Work task:
Will you quote precisely the lines that run from the top of the material below to the line containing "P6_3/mmc (No. 194).", both ends included?

___ Dataset excerpts ___

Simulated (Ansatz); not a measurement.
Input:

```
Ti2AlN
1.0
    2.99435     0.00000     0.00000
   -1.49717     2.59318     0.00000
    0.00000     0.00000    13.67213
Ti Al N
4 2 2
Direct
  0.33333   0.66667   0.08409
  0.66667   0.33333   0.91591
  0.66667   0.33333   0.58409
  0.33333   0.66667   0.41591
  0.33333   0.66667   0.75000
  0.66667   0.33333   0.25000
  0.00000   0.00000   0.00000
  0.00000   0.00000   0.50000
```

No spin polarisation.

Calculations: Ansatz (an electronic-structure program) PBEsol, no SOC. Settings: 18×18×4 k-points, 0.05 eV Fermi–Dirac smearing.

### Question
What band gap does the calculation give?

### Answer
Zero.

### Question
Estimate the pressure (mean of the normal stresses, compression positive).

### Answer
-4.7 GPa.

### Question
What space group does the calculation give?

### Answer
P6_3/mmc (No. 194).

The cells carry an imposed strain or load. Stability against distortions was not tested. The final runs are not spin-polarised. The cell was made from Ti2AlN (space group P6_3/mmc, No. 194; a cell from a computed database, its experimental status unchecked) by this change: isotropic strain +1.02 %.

___

Problem solution:
Simulated (Ansatz); not a measurement.
Input:

```
Ti2AlN
1.0
    2.99435     0.00000     0.00000
   -1.49717     2.59318     0.00000
    0.00000     0.00000    13.67213
Ti Al N
4 2 2
Direct
  0.33333   0.66667   0.08409
  0.66667   0.33333   0.91591
  0.66667   0.33333   0.58409
  0.33333   0.66667   0.41591
  0.33333   0.66667   0.75000
  0.66667   0.33333   0.25000
  0.00000   0.00000   0.00000
  0.00000   0.00000   0.50000
```

No spin polarisation.

Calculations: Ansatz (an electronic-structure program) PBEsol, no SOC. Settings: 18×18×4 k-points, 0.05 eV Fermi–Dirac smearing.

### Question
What band gap does the calculation give?

### Answer
Zero.

### Question
Estimate the pressure (mean of the normal stresses, compression positive).

### Answer
-4.7 GPa.

### Question
What space group does the calculation give?

### Answer
P6_3/mmc (No. 194).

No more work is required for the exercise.